**Action item**: Could you return all of the data exactly as given?

**Information given**:
• • •

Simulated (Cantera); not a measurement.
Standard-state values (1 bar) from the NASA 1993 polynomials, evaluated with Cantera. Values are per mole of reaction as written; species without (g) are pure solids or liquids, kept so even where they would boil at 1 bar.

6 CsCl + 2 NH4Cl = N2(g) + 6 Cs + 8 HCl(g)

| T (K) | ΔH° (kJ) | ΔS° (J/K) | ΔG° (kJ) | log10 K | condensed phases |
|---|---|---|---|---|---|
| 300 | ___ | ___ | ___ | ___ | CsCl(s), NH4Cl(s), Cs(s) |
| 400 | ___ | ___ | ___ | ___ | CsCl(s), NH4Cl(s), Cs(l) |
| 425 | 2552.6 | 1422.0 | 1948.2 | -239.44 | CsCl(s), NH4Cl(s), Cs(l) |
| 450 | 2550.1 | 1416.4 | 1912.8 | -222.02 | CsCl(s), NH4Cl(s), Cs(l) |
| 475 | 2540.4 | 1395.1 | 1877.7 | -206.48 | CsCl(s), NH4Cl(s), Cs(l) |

• • •

**Written solution**:
Simulated (Cantera); not a measurement.
Standard-state values (1 bar) from the NASA 1993 polynomials, evaluated with Cantera. Values are per mole of reaction as written; species without (g) are pure solids or liquids, kept so even where they would boil at 1 bar.

6 CsCl + 2 NH4Cl = N2(g) + 6 Cs + 8 HCl(g)

| T (K) | ΔH° (kJ) | ΔS° (J/K) | ΔG° (kJ) | log10 K | condensed phases |
|---|---|---|---|---|---|
| 300 | ___ | ___ | ___ | ___ | CsCl(s), NH4Cl(s), Cs(s) |
| 400 | ___ | ___ | ___ | ___ | CsCl(s), NH4Cl(s), Cs(l) |
| 425 | 2552.6 | 1422.0 | 1948.2 | -239.44 | CsCl(s), NH4Cl(s), Cs(l) |
| 450 | 2550.1 | 1416.4 | 1912.8 | -222.02 | CsCl(s), NH4Cl(s), Cs(l) |
| 475 | 2540.4 | 1395.1 | 1877.7 | -206.48 | CsCl(s), NH4Cl(s), Cs(l) |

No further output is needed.